ACTIVITY: Everything in the records below should be set down again, word for word.

STORED DATA:
········

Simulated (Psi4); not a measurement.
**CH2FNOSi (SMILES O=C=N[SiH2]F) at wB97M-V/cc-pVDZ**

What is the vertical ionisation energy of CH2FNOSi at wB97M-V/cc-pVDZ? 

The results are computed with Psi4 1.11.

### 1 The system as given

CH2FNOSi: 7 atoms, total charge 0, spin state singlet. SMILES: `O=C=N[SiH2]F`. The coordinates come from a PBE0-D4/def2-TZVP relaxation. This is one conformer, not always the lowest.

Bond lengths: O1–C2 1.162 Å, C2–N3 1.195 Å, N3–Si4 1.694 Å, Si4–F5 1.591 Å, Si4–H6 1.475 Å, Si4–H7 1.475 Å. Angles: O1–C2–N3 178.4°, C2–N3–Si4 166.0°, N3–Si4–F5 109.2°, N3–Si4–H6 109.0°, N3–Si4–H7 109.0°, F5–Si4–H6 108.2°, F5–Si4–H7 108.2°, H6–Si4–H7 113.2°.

········

ANSWER SECTION:
Simulated (Psi4); not a measurement.
**CH2FNOSi (SMILES O=C=N[SiH2]F) at wB97M-V/cc-pVDZ**

What is the vertical ionisation energy of CH2FNOSi at wB97M-V/cc-pVDZ? 

The results are computed with Psi4 1.11.

### 1 The system as given

CH2FNOSi: 7 atoms, total charge 0, spin state singlet. SMILES: `O=C=N[SiH2]F`. The coordinates come from a PBE0-D4/def2-TZVP relaxation. This is one conformer, not always the lowest.

Bond lengths: O1–C2 1.162 Å, C2–N3 1.195 Å, N3–Si4 1.694 Å, Si4–F5 1.591 Å, Si4–H6 1.475 Å, Si4–H7 1.475 Å. Angles: O1–C2–N3 178.4°, C2–N3–Si4 166.0°, N3–Si4–F5 109.2°, N3–Si4–H6 109.0°, N3–Si4–H7 109.0°, F5–Si4–H6 108.2°, F5–Si4–H7 108.2°, H6–Si4–H7 113.2°.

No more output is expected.